__Requirement__: Set out exactly, line by line, the stretch of data below that begins at the line containing "Alike in both" and ends at the line containing "520 | 420 |", with both ends kept.

__Records supplied__:
-------
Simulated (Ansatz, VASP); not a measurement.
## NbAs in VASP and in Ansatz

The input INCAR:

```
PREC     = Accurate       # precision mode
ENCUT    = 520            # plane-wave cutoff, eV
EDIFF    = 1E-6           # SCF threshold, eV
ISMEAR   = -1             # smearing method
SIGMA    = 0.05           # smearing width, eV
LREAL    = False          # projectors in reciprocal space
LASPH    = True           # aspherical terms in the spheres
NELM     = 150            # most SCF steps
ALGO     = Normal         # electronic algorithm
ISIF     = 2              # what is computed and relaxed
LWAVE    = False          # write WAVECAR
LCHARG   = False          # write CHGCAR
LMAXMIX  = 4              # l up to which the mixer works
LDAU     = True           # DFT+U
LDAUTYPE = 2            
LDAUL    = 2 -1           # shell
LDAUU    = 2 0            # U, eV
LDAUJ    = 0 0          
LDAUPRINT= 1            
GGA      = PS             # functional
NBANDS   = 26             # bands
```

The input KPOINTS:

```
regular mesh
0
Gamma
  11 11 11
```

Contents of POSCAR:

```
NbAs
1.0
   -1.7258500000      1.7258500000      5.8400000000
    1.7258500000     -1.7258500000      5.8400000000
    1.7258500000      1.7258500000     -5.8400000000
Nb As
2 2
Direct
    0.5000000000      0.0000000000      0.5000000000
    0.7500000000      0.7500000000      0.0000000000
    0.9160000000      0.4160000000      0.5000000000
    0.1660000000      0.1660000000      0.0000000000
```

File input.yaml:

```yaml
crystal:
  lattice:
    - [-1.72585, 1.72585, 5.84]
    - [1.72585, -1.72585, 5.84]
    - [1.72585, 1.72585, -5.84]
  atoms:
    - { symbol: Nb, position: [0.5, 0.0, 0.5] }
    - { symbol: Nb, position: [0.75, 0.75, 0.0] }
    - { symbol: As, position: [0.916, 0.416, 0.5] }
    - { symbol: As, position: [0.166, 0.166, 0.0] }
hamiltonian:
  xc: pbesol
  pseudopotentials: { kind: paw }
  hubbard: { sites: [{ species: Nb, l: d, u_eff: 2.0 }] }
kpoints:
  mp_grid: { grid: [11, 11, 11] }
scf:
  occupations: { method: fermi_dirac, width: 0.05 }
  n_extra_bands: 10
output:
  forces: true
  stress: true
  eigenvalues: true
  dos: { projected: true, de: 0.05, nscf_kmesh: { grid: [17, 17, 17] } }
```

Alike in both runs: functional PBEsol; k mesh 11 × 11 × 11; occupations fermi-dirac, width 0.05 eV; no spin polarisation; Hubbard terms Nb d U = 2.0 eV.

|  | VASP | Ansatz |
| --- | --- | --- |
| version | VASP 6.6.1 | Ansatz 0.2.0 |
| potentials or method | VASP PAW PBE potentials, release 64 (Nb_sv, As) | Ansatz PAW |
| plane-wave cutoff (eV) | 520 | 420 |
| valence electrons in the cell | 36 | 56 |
-------

__Written response__:
Alike in both runs: functional PBEsol; k mesh 11 × 11 × 11; occupations fermi-dirac, width 0.05 eV; no spin polarisation; Hubbard terms Nb d U = 2.0 eV.

|  | VASP | Ansatz |
| --- | --- | --- |
| version | VASP 6.6.1 | Ansatz 0.2.0 |
| potentials or method | VASP PAW PBE potentials, release 64 (Nb_sv, As) | Ansatz PAW |
| plane-wave cutoff (eV) | 520 | 420 |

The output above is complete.